■ Supplied information:
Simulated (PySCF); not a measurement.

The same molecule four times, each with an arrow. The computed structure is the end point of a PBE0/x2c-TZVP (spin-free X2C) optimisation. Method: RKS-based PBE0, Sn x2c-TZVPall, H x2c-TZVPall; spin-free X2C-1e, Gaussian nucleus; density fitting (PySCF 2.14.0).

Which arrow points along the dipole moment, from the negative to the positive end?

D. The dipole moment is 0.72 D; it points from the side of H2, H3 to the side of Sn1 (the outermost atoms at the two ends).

■ Action item: Print out the entire listing above without any change.

■ Task answer:
Simulated (PySCF); not a measurement.

The same molecule four times, each with an arrow. The computed structure is the end point of a PBE0/x2c-TZVP (spin-free X2C) optimisation. Method: RKS-based PBE0, Sn x2c-TZVPall, H x2c-TZVPall; spin-free X2C-1e, Gaussian nucleus; density fitting (PySCF 2.14.0).

Which arrow points along the dipole moment, from the negative to the positive end?

D. The dipole moment is 0.72 D; it points from the side of H2, H3 to the side of Sn1 (the outermost atoms at the two ends).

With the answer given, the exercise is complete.